_BRIEF_: Your task is to transcribe, without alteration, the lines from the top of the material below through the line bearing "The cell is", inclusive.

_RECORDS PROVIDED_:
▬▬▬

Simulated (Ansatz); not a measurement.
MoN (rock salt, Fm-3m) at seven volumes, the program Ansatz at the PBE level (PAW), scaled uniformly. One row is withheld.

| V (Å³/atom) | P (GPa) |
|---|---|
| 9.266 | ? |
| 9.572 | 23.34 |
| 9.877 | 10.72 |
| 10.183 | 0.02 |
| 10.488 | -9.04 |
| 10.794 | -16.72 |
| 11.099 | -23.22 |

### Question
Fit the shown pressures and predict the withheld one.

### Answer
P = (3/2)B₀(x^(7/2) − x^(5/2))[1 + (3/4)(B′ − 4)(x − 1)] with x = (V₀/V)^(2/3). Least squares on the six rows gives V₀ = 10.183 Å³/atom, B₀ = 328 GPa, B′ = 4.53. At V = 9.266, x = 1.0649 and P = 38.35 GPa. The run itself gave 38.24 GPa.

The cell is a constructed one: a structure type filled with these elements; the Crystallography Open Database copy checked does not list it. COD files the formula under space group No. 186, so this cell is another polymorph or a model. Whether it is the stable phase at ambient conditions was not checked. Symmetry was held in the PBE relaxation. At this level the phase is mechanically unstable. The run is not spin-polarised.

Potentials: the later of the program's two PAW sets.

▬▬▬

_EXERCISE RESPONSE_:
Simulated (Ansatz); not a measurement.
MoN (rock salt, Fm-3m) at seven volumes, the program Ansatz at the PBE level (PAW), scaled uniformly. One row is withheld.

| V (Å³/atom) | P (GPa) |
|---|---|
| 9.266 | ? |
| 9.572 | 23.34 |
| 9.877 | 10.72 |
| 10.183 | 0.02 |
| 10.488 | -9.04 |
| 10.794 | -16.72 |
| 11.099 | -23.22 |

### Question
Fit the shown pressures and predict the withheld one.

### Answer
P = (3/2)B₀(x^(7/2) − x^(5/2))[1 + (3/4)(B′ − 4)(x − 1)] with x = (V₀/V)^(2/3). Least squares on the six rows gives V₀ = 10.183 Å³/atom, B₀ = 328 GPa, B′ = 4.53. At V = 9.266, x = 1.0649 and P = 38.35 GPa. The run itself gave 38.24 GPa.

The cell is a constructed one: a structure type filled with these elements; the Crystallography Open Database copy checked does not list it. COD files the formula under space group No. 186, so this cell is another polymorph or a model. Whether it is the stable phase at ambient conditions was not checked. Symmetry was held in the PBE relaxation. At this level the phase is mechanically unstable. The run is not spin-polarised.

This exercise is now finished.